● Recorded data:
------------------------------

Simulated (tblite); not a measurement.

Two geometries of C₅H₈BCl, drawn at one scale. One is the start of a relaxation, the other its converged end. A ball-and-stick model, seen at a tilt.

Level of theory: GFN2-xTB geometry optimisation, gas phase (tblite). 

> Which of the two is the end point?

------------------------------

● Work instruction: Give back every entry exactly.

● Exercise response:
Simulated (tblite); not a measurement.

Two geometries of C₅H₈BCl, drawn at one scale. One is the start of a relaxation, the other its converged end. A ball-and-stick model, seen at a tilt.

Level of theory: GFN2-xTB geometry optimisation, gas phase (tblite). 

> Which of the two is the end point?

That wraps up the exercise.